____________

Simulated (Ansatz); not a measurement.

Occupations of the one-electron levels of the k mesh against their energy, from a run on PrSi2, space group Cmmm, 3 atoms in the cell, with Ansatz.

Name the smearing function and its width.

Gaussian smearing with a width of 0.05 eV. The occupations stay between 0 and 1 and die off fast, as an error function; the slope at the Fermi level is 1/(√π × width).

____________

Work request: Your answer should be the exact lines above from the one with "Occupations of the" through the one with "Name the smearing function and its width.", both included, and nothing besides.

Written reply:
Occupations of the one-electron levels of the k mesh against their energy, from a run on PrSi2, space group Cmmm, 3 atoms in the cell, with Ansatz.

Name the smearing function and its width.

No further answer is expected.